Exercise: Write out the listing again, exactly as it appears below.

Dataset records:
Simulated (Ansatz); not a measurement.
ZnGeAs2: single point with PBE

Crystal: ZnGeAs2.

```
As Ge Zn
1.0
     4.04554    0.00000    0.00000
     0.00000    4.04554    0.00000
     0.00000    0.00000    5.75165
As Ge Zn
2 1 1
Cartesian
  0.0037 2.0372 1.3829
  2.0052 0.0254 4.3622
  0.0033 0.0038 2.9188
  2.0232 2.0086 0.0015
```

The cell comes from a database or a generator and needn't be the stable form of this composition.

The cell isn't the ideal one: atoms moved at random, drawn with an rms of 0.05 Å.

Exercise result:
Simulated (Ansatz); not a measurement.
ZnGeAs2: single point with PBE

Crystal: ZnGeAs2.

```
As Ge Zn
1.0
     4.04554    0.00000    0.00000
     0.00000    4.04554    0.00000
     0.00000    0.00000    5.75165
As Ge Zn
2 1 1
Cartesian
  0.0037 2.0372 1.3829
  2.0052 0.0254 4.3622
  0.0033 0.0038 2.9188
  2.0232 2.0086 0.0015
```

The cell comes from a database or a generator and needn't be the stable form of this composition.

The cell isn't the ideal one: atoms moved at random, drawn with an rms of 0.05 Å.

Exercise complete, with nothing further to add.